WORK TASK |
Output the full listing word for word.

══════════════════════════════
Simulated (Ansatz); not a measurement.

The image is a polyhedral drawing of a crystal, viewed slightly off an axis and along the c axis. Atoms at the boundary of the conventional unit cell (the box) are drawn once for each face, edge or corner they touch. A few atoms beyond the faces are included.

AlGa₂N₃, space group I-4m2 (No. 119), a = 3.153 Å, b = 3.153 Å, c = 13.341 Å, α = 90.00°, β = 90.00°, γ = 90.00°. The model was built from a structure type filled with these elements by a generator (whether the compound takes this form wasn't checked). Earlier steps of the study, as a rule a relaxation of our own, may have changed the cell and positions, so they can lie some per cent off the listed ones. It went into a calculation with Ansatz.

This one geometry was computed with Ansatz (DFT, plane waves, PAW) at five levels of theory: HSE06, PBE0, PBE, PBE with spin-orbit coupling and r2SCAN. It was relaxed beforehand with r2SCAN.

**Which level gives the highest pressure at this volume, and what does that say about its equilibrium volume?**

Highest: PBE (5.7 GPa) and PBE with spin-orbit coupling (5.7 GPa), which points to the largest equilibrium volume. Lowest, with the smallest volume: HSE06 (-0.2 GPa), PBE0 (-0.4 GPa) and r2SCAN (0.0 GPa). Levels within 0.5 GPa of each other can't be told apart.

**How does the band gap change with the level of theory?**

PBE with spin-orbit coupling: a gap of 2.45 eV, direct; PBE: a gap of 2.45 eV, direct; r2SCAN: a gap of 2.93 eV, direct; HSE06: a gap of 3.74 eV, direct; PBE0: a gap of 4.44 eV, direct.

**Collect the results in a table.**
══════════════════════════════

ANSWER SPACE |
Simulated (Ansatz); not a measurement.

The image is a polyhedral drawing of a crystal, viewed slightly off an axis and along the c axis. Atoms at the boundary of the conventional unit cell (the box) are drawn once for each face, edge or corner they touch. A few atoms beyond the faces are included.

AlGa₂N₃, space group I-4m2 (No. 119), a = 3.153 Å, b = 3.153 Å, c = 13.341 Å, α = 90.00°, β = 90.00°, γ = 90.00°. The model was built from a structure type filled with these elements by a generator (whether the compound takes this form wasn't checked). Earlier steps of the study, as a rule a relaxation of our own, may have changed the cell and positions, so they can lie some per cent off the listed ones. It went into a calculation with Ansatz.

This one geometry was computed with Ansatz (DFT, plane waves, PAW) at five levels of theory: HSE06, PBE0, PBE, PBE with spin-orbit coupling and r2SCAN. It was relaxed beforehand with r2SCAN.

**Which level gives the highest pressure at this volume, and what does that say about its equilibrium volume?**

Highest: PBE (5.7 GPa) and PBE with spin-orbit coupling (5.7 GPa), which points to the largest equilibrium volume. Lowest, with the smallest volume: HSE06 (-0.2 GPa), PBE0 (-0.4 GPa) and r2SCAN (0.0 GPa). Levels within 0.5 GPa of each other can't be told apart.

**How does the band gap change with the level of theory?**

PBE with spin-orbit coupling: a gap of 2.45 eV, direct; PBE: a gap of 2.45 eV, direct; r2SCAN: a gap of 2.93 eV, direct; HSE06: a gap of 3.74 eV, direct; PBE0: a gap of 4.44 eV, direct.

**Collect the results in a table.**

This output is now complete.